ASSIGNED TASK: Output the lines below exactly, please, from the first line until the line with "Electrons near each", counting both.

EXCERPTED DATA:
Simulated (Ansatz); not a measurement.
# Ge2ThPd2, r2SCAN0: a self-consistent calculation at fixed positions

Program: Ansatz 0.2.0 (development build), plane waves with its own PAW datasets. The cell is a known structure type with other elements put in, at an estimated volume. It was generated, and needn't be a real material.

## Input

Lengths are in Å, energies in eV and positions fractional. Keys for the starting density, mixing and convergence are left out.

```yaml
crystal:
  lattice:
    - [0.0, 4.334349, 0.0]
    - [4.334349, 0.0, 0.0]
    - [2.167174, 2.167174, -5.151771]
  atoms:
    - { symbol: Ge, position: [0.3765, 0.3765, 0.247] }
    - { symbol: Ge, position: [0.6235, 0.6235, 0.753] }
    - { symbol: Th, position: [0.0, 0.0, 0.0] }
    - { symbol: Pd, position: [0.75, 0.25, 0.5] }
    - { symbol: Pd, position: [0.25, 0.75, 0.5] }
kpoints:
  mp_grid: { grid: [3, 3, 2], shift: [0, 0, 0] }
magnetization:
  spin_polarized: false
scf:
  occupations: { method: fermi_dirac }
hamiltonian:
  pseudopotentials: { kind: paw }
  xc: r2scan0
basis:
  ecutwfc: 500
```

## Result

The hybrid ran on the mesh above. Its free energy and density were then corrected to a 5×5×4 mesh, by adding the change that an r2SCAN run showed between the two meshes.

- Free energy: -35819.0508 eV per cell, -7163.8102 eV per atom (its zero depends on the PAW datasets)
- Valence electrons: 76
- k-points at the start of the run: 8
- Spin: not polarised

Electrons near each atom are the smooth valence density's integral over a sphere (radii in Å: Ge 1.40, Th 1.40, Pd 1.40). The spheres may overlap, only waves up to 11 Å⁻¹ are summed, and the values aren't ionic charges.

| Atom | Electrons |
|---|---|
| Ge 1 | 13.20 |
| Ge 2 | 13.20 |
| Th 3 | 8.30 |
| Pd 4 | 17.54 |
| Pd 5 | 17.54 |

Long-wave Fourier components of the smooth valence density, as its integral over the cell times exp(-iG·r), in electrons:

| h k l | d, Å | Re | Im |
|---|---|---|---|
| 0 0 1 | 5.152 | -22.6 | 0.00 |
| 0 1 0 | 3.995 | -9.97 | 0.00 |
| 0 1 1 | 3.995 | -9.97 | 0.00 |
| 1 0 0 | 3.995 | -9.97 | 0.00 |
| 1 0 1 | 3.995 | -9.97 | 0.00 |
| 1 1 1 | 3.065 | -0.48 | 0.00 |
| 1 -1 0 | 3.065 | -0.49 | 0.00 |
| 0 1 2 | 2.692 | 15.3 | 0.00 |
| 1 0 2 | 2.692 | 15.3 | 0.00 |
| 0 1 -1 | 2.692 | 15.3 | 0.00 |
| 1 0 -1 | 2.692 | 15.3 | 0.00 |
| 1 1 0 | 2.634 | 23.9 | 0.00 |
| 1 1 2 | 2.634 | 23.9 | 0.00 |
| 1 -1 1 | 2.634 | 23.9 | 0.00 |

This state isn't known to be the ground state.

WRITTEN RESPONSE:
Simulated (Ansatz); not a measurement.
# Ge2ThPd2, r2SCAN0: a self-consistent calculation at fixed positions

Program: Ansatz 0.2.0 (development build), plane waves with its own PAW datasets. The cell is a known structure type with other elements put in, at an estimated volume. It was generated, and needn't be a real material.

## Input

Lengths are in Å, energies in eV and positions fractional. Keys for the starting density, mixing and convergence are left out.

```yaml
crystal:
  lattice:
    - [0.0, 4.334349, 0.0]
    - [4.334349, 0.0, 0.0]
    - [2.167174, 2.167174, -5.151771]
  atoms:
    - { symbol: Ge, position: [0.3765, 0.3765, 0.247] }
    - { symbol: Ge, position: [0.6235, 0.6235, 0.753] }
    - { symbol: Th, position: [0.0, 0.0, 0.0] }
    - { symbol: Pd, position: [0.75, 0.25, 0.5] }
    - { symbol: Pd, position: [0.25, 0.75, 0.5] }
kpoints:
  mp_grid: { grid: [3, 3, 2], shift: [0, 0, 0] }
magnetization:
  spin_polarized: false
scf:
  occupations: { method: fermi_dirac }
hamiltonian:
  pseudopotentials: { kind: paw }
  xc: r2scan0
basis:
  ecutwfc: 500
```

## Result

The hybrid ran on the mesh above. Its free energy and density were then corrected to a 5×5×4 mesh, by adding the change that an r2SCAN run showed between the two meshes.

- Free energy: -35819.0508 eV per cell, -7163.8102 eV per atom (its zero depends on the PAW datasets)
- Valence electrons: 76
- k-points at the start of the run: 8
- Spin: not polarised

Electrons near each atom are the smooth valence density's integral over a sphere (radii in Å: Ge 1.40, Th 1.40, Pd 1.40). The spheres may overlap, only waves up to 11 Å⁻¹ are summed, and the values aren't ionic charges.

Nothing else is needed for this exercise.